= = =

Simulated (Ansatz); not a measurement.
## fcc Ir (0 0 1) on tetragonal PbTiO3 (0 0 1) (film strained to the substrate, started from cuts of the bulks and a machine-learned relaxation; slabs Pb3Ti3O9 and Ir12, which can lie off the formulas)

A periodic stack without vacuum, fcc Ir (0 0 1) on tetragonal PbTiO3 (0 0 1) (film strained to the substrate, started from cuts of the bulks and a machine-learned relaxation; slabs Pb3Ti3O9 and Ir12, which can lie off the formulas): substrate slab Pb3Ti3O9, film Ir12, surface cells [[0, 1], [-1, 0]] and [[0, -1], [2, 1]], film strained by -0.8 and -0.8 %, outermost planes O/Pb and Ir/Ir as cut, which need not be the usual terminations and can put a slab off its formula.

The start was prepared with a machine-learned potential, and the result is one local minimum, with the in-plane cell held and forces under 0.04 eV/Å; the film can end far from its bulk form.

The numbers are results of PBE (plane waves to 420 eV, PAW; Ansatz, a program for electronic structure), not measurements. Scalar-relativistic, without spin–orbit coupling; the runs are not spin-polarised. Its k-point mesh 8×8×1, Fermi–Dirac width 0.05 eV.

= = =

__WORK REQUEST__
Your task is to quote the lines above, beginning with the first and ending with the one that holds "## fcc Ir (0".

__EXERCISE OUTPUT__
Simulated (Ansatz); not a measurement.
## fcc Ir (0 0 1) on tetragonal PbTiO3 (0 0 1) (film strained to the substrate, started from cuts of the bulks and a machine-learned relaxation; slabs Pb3Ti3O9 and Ir12, which can lie off the formulas)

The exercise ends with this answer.